• ACTION ITEM
Please restate the data word for word, in full.

BEGIN DATA SHOWN

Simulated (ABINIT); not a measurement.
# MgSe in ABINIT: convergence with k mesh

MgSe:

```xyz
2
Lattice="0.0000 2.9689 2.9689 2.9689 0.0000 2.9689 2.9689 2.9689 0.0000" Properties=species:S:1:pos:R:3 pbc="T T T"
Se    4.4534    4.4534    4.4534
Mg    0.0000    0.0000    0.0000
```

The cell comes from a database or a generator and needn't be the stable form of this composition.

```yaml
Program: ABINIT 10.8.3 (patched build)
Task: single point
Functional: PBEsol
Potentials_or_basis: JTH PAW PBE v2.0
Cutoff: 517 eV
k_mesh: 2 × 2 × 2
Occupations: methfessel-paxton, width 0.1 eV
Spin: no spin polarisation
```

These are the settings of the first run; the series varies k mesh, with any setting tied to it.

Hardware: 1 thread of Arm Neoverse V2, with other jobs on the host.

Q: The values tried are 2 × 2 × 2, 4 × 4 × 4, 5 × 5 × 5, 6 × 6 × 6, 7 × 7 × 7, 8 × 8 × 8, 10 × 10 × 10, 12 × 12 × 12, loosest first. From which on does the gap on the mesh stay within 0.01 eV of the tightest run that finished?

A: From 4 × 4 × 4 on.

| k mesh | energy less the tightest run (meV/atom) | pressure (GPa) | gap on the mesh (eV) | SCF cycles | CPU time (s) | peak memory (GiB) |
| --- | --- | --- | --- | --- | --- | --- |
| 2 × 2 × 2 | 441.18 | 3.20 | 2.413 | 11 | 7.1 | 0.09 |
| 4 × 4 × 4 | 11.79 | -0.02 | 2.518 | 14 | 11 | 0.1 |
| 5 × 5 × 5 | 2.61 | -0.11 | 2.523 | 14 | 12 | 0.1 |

END DATA SHOWN

• RESPONSE AREA
Simulated (ABINIT); not a measurement.
# MgSe in ABINIT: convergence with k mesh

MgSe:

```xyz
2
Lattice="0.0000 2.9689 2.9689 2.9689 0.0000 2.9689 2.9689 2.9689 0.0000" Properties=species:S:1:pos:R:3 pbc="T T T"
Se    4.4534    4.4534    4.4534
Mg    0.0000    0.0000    0.0000
```

The cell comes from a database or a generator and needn't be the stable form of this composition.

```yaml
Program: ABINIT 10.8.3 (patched build)
Task: single point
Functional: PBEsol
Potentials_or_basis: JTH PAW PBE v2.0
Cutoff: 517 eV
k_mesh: 2 × 2 × 2
Occupations: methfessel-paxton, width 0.1 eV
Spin: no spin polarisation
```

These are the settings of the first run; the series varies k mesh, with any setting tied to it.

Hardware: 1 thread of Arm Neoverse V2, with other jobs on the host.

Q: The values tried are 2 × 2 × 2, 4 × 4 × 4, 5 × 5 × 5, 6 × 6 × 6, 7 × 7 × 7, 8 × 8 × 8, 10 × 10 × 10, 12 × 12 × 12, loosest first. From which on does the gap on the mesh stay within 0.01 eV of the tightest run that finished?

A: From 4 × 4 × 4 on.

| k mesh | energy less the tightest run (meV/atom) | pressure (GPa) | gap on the mesh (eV) | SCF cycles | CPU time (s) | peak memory (GiB) |
| --- | --- | --- | --- | --- | --- | --- |
| 2 × 2 × 2 | 441.18 | 3.20 | 2.413 | 11 | 7.1 | 0.09 |
| 4 × 4 × 4 | 11.79 | -0.02 | 2.518 | 14 | 11 | 0.1 |
| 5 × 5 × 5 | 2.61 | -0.11 | 2.523 | 14 | 12 | 0.1 |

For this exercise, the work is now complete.